Dataset entries:
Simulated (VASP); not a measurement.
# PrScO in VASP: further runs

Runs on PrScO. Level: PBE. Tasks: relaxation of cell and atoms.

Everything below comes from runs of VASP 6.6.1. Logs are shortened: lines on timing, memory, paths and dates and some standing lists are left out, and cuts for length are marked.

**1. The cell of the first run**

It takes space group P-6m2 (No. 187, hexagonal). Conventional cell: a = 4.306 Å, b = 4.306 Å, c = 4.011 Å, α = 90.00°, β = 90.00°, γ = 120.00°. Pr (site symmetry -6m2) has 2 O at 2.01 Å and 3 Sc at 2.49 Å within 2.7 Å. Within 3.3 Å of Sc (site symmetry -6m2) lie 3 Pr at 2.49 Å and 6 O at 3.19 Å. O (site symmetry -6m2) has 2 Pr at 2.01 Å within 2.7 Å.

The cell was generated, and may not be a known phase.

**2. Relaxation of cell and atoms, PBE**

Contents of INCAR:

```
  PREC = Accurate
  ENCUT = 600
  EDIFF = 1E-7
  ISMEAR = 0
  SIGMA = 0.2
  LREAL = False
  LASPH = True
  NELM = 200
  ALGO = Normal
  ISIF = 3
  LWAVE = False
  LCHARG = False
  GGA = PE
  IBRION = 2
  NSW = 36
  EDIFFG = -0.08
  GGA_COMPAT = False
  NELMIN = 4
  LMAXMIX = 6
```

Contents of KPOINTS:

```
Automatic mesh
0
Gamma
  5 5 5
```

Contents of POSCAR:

Assigned task: A word-for-word copy of the full listing is required.

Response box:
Simulated (VASP); not a measurement.
# PrScO in VASP: further runs

Runs on PrScO. Level: PBE. Tasks: relaxation of cell and atoms.

Everything below comes from runs of VASP 6.6.1. Logs are shortened: lines on timing, memory, paths and dates and some standing lists are left out, and cuts for length are marked.

**1. The cell of the first run**

It takes space group P-6m2 (No. 187, hexagonal). Conventional cell: a = 4.306 Å, b = 4.306 Å, c = 4.011 Å, α = 90.00°, β = 90.00°, γ = 120.00°. Pr (site symmetry -6m2) has 2 O at 2.01 Å and 3 Sc at 2.49 Å within 2.7 Å. Within 3.3 Å of Sc (site symmetry -6m2) lie 3 Pr at 2.49 Å and 6 O at 3.19 Å. O (site symmetry -6m2) has 2 Pr at 2.01 Å within 2.7 Å.

The cell was generated, and may not be a known phase.

**2. Relaxation of cell and atoms, PBE**

Contents of INCAR:

```
  PREC = Accurate
  ENCUT = 600
  EDIFF = 1E-7
  ISMEAR = 0
  SIGMA = 0.2
  LREAL = False
  LASPH = True
  NELM = 200
  ALGO = Normal
  ISIF = 3
  LWAVE = False
  LCHARG = False
  GGA = PE
  IBRION = 2
  NSW = 36
  EDIFFG = -0.08
  GGA_COMPAT = False
  NELMIN = 4
  LMAXMIX = 6
```

Contents of KPOINTS:

```
Automatic mesh
0
Gamma
  5 5 5
```

Contents of POSCAR:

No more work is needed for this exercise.